## Data supplied
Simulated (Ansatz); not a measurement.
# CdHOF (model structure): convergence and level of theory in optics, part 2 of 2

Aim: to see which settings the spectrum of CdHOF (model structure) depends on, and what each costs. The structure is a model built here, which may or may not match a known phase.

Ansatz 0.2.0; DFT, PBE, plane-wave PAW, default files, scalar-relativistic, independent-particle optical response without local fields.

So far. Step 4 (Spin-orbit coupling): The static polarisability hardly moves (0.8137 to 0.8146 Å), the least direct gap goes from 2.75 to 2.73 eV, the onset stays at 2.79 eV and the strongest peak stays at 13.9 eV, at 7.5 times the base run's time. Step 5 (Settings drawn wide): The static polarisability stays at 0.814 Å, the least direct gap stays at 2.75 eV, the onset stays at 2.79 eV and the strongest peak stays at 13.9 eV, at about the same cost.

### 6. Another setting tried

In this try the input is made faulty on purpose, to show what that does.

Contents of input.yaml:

## Task item
Exactly as written, repeat each line from the beginning of the data above to the line containing "Ansatz 0.2.0; DFT, PBE, plane-wave", inclusive.

## Exercise answer
Simulated (Ansatz); not a measurement.
# CdHOF (model structure): convergence and level of theory in optics, part 2 of 2

Aim: to see which settings the spectrum of CdHOF (model structure) depends on, and what each costs. The structure is a model built here, which may or may not match a known phase.

Ansatz 0.2.0; DFT, PBE, plane-wave PAW, default files, scalar-relativistic, independent-particle optical response without local fields.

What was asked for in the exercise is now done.